=== Section Start ===

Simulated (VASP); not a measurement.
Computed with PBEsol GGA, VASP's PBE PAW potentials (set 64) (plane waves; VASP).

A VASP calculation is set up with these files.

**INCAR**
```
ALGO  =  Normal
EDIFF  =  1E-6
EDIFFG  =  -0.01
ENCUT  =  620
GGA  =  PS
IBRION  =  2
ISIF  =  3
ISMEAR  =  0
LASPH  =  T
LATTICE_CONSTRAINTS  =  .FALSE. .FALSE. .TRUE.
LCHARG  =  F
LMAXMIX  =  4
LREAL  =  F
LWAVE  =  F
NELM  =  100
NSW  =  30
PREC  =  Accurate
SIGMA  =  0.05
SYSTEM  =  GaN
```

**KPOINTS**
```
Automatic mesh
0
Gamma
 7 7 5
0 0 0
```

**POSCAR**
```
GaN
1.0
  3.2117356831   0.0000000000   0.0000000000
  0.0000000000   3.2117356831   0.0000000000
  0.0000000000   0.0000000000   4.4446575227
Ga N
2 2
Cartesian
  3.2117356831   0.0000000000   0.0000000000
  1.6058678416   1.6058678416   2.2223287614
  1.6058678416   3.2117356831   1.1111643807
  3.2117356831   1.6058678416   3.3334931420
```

=== Section End ===

Write the entries out again verbatim, every one of them.

Simulated (VASP); not a measurement.
Computed with PBEsol GGA, VASP's PBE PAW potentials (set 64) (plane waves; VASP).

A VASP calculation is set up with these files.

**INCAR**
```
ALGO  =  Normal
EDIFF  =  1E-6
EDIFFG  =  -0.01
ENCUT  =  620
GGA  =  PS
IBRION  =  2
ISIF  =  3
ISMEAR  =  0
LASPH  =  T
LATTICE_CONSTRAINTS  =  .FALSE. .FALSE. .TRUE.
LCHARG  =  F
LMAXMIX  =  4
LREAL  =  F
LWAVE  =  F
NELM  =  100
NSW  =  30
PREC  =  Accurate
SIGMA  =  0.05
SYSTEM  =  GaN
```

**KPOINTS**
```
Automatic mesh
0
Gamma
 7 7 5
0 0 0
```

**POSCAR**
```
GaN
1.0
  3.2117356831   0.0000000000   0.0000000000
  0.0000000000   3.2117356831   0.0000000000
  0.0000000000   0.0000000000   4.4446575227
Ga N
2 2
Cartesian
  3.2117356831   0.0000000000   0.0000000000
  1.6058678416   1.6058678416   2.2223287614
  1.6058678416   3.2117356831   1.1111643807
  3.2117356831   1.6058678416   3.3334931420
```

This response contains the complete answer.